WORK ITEM:
Where the records appear below, transcribe them exactly, leaving none out.

DATASET:
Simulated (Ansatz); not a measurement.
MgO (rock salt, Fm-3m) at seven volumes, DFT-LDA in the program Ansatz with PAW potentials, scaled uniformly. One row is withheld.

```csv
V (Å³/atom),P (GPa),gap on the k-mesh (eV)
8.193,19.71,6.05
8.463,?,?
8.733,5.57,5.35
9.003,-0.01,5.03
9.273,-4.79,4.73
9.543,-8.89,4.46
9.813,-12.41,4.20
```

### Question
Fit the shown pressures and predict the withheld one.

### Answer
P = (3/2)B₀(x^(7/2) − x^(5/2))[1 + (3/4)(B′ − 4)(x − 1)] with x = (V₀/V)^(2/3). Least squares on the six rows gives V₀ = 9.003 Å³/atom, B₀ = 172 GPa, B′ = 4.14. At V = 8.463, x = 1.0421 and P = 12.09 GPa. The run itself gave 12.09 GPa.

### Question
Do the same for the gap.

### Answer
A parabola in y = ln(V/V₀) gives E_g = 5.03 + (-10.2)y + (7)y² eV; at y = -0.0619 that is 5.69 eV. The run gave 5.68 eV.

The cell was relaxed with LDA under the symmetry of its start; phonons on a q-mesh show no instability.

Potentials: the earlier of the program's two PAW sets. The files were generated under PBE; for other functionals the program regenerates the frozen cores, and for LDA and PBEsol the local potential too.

RESULT:
Simulated (Ansatz); not a measurement.
MgO (rock salt, Fm-3m) at seven volumes, DFT-LDA in the program Ansatz with PAW potentials, scaled uniformly. One row is withheld.

```csv
V (Å³/atom),P (GPa),gap on the k-mesh (eV)
8.193,19.71,6.05
8.463,?,?
8.733,5.57,5.35
9.003,-0.01,5.03
9.273,-4.79,4.73
9.543,-8.89,4.46
9.813,-12.41,4.20
```

### Question
Fit the shown pressures and predict the withheld one.

### Answer
P = (3/2)B₀(x^(7/2) − x^(5/2))[1 + (3/4)(B′ − 4)(x − 1)] with x = (V₀/V)^(2/3). Least squares on the six rows gives V₀ = 9.003 Å³/atom, B₀ = 172 GPa, B′ = 4.14. At V = 8.463, x = 1.0421 and P = 12.09 GPa. The run itself gave 12.09 GPa.

### Question
Do the same for the gap.

### Answer
A parabola in y = ln(V/V₀) gives E_g = 5.03 + (-10.2)y + (7)y² eV; at y = -0.0619 that is 5.69 eV. The run gave 5.68 eV.

The cell was relaxed with LDA under the symmetry of its start; phonons on a q-mesh show no instability.

Potentials: the earlier of the program's two PAW sets. The files were generated under PBE; for other functionals the program regenerates the frozen cores, and for LDA and PBEsol the local potential too.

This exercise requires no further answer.